__Listed records__:
┌──

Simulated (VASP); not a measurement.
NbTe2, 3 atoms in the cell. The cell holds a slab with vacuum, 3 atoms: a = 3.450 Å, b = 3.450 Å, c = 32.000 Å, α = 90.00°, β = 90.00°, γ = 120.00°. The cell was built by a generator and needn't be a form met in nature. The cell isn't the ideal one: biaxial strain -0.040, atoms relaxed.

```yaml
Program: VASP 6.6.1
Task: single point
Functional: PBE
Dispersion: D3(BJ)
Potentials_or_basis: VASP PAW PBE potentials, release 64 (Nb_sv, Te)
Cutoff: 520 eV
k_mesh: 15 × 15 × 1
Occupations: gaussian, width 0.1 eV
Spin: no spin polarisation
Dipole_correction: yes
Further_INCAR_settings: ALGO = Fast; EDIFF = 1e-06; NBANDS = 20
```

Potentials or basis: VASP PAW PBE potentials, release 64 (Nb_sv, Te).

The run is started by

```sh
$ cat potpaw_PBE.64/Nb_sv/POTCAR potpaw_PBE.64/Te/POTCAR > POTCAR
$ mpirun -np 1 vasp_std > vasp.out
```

└──

__Work instruction__:
Return each line of the data exactly as written above.

__Reply__:
Simulated (VASP); not a measurement.
NbTe2, 3 atoms in the cell. The cell holds a slab with vacuum, 3 atoms: a = 3.450 Å, b = 3.450 Å, c = 32.000 Å, α = 90.00°, β = 90.00°, γ = 120.00°. The cell was built by a generator and needn't be a form met in nature. The cell isn't the ideal one: biaxial strain -0.040, atoms relaxed.

```yaml
Program: VASP 6.6.1
Task: single point
Functional: PBE
Dispersion: D3(BJ)
Potentials_or_basis: VASP PAW PBE potentials, release 64 (Nb_sv, Te)
Cutoff: 520 eV
k_mesh: 15 × 15 × 1
Occupations: gaussian, width 0.1 eV
Spin: no spin polarisation
Dipole_correction: yes
Further_INCAR_settings: ALGO = Fast; EDIFF = 1e-06; NBANDS = 20
```

Potentials or basis: VASP PAW PBE potentials, release 64 (Nb_sv, Te).

The run is started by

```sh
$ cat potpaw_PBE.64/Nb_sv/POTCAR potpaw_PBE.64/Te/POTCAR > POTCAR
$ mpirun -np 1 vasp_std > vasp.out
```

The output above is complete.